= Beginning of Section =

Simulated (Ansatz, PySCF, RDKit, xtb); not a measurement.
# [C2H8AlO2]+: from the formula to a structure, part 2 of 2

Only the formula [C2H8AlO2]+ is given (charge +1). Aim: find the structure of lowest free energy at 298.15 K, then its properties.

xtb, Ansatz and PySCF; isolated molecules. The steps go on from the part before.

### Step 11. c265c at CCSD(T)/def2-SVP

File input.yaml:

= End of Section =

Up to and including the line with "### Step 11. c265c at CCSD(T)/def2-SVP", restate the records above word for word from the very first line.

Task output:
Simulated (Ansatz, PySCF, RDKit, xtb); not a measurement.
# [C2H8AlO2]+: from the formula to a structure, part 2 of 2

Only the formula [C2H8AlO2]+ is given (charge +1). Aim: find the structure of lowest free energy at 298.15 K, then its properties.

xtb, Ansatz and PySCF; isolated molecules. The steps go on from the part before.

### Step 11. c265c at CCSD(T)/def2-SVP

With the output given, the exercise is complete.